Please copy out the entries until you have copied the line that contains "Level of theory: DFT, PBE, plane", beginning with the first line.

── DATA EXCERPTS ──
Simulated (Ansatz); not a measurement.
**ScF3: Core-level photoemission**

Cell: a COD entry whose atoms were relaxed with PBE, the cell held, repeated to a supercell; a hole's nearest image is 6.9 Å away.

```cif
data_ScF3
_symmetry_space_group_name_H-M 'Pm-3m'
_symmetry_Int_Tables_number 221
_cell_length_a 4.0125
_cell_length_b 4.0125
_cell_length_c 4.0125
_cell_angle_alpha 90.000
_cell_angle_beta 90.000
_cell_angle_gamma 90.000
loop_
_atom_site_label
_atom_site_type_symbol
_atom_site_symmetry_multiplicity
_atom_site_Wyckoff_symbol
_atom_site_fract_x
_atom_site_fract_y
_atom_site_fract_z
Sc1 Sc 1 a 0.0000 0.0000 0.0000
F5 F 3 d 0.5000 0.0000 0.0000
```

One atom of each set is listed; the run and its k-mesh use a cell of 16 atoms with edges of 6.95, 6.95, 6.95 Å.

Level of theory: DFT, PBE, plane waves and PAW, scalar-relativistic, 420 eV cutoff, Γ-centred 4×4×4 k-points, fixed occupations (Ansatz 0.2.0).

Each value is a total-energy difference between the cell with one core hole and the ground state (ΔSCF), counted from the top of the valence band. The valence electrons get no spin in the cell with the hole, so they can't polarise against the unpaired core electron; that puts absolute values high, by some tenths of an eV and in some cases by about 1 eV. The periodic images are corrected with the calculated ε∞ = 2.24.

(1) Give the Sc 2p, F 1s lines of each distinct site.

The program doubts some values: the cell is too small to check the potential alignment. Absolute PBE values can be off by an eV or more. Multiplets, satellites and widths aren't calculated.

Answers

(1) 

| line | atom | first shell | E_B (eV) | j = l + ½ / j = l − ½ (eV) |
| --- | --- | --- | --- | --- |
───

— PROBLEM SOLUTION —
Simulated (Ansatz); not a measurement.
**ScF3: Core-level photoemission**

Cell: a COD entry whose atoms were relaxed with PBE, the cell held, repeated to a supercell; a hole's nearest image is 6.9 Å away.

```cif
data_ScF3
_symmetry_space_group_name_H-M 'Pm-3m'
_symmetry_Int_Tables_number 221
_cell_length_a 4.0125
_cell_length_b 4.0125
_cell_length_c 4.0125
_cell_angle_alpha 90.000
_cell_angle_beta 90.000
_cell_angle_gamma 90.000
loop_
_atom_site_label
_atom_site_type_symbol
_atom_site_symmetry_multiplicity
_atom_site_Wyckoff_symbol
_atom_site_fract_x
_atom_site_fract_y
_atom_site_fract_z
Sc1 Sc 1 a 0.0000 0.0000 0.0000
F5 F 3 d 0.5000 0.0000 0.0000
```

One atom of each set is listed; the run and its k-mesh use a cell of 16 atoms with edges of 6.95, 6.95, 6.95 Å.

Level of theory: DFT, PBE, plane waves and PAW, scalar-relativistic, 420 eV cutoff, Γ-centred 4×4×4 k-points, fixed occupations (Ansatz 0.2.0).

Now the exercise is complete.